→ **REQUIRED ACTION**
Give back exactly the lines of the data below, starting with the line that has "The picture shows" and going on through the line that has "### Give the formula.".

→ **LISTED ENTRIES**

---------------

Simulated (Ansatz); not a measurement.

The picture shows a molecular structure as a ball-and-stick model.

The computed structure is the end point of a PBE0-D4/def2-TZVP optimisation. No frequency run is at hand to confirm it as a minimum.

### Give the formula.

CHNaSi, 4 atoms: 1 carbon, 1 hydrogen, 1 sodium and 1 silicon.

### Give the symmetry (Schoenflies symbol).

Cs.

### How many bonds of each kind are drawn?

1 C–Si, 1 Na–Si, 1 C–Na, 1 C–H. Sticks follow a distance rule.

---------------

→ **WRITTEN RESPONSE**
The picture shows a molecular structure as a ball-and-stick model.

The computed structure is the end point of a PBE0-D4/def2-TZVP optimisation. No frequency run is at hand to confirm it as a minimum.

### Give the formula.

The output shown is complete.